§ **Assigned task**:
Would you reproduce, without any alteration, the lines from the opening line of the entries through the line that has "Method: DFT PBE, scalar-relativistic, plane" in it?

§ **Supplied entries**:
▬▬▬▬▬▬
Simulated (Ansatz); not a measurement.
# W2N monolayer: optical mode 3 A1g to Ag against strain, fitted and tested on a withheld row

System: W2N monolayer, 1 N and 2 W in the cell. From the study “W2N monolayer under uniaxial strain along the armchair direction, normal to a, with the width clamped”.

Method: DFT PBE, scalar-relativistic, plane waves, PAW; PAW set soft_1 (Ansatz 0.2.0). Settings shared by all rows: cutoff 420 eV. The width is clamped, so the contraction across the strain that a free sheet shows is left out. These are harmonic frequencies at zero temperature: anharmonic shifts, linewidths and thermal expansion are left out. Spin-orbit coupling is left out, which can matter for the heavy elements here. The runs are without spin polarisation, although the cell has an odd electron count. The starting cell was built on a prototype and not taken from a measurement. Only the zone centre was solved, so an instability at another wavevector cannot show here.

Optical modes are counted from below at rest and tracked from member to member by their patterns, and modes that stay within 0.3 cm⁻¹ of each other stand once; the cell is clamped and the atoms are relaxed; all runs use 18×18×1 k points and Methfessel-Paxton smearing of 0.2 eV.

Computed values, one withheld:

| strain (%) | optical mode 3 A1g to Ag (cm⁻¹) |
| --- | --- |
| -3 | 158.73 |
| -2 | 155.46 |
▬▬▬▬▬▬

§ **Written solution**:
Simulated (Ansatz); not a measurement.
# W2N monolayer: optical mode 3 A1g to Ag against strain, fitted and tested on a withheld row

System: W2N monolayer, 1 N and 2 W in the cell. From the study “W2N monolayer under uniaxial strain along the armchair direction, normal to a, with the width clamped”.

Method: DFT PBE, scalar-relativistic, plane waves, PAW; PAW set soft_1 (Ansatz 0.2.0). Settings shared by all rows: cutoff 420 eV. The width is clamped, so the contraction across the strain that a free sheet shows is left out. These are harmonic frequencies at zero temperature: anharmonic shifts, linewidths and thermal expansion are left out. Spin-orbit coupling is left out, which can matter for the heavy elements here. The runs are without spin polarisation, although the cell has an odd electron count. The starting cell was built on a prototype and not taken from a measurement. Only the zone centre was solved, so an instability at another wavevector cannot show here.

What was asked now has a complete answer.